REQUIRED ACTION: Every line of the listing should be repeated exactly.

INFORMATION PROVIDED:
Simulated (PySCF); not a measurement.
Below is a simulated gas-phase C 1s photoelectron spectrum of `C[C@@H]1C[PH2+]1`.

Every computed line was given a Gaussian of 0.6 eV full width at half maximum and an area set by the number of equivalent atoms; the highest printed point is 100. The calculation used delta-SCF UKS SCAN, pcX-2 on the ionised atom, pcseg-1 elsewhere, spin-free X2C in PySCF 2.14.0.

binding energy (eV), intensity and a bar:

EXERCISE SOLUTION:
Simulated (PySCF); not a measurement.
Below is a simulated gas-phase C 1s photoelectron spectrum of `C[C@@H]1C[PH2+]1`.

Every computed line was given a Gaussian of 0.6 eV full width at half maximum and an area set by the number of equivalent atoms; the highest printed point is 100. The calculation used delta-SCF UKS SCAN, pcX-2 on the ionised atom, pcseg-1 elsewhere, spin-free X2C in PySCF 2.14.0.

binding energy (eV), intensity and a bar:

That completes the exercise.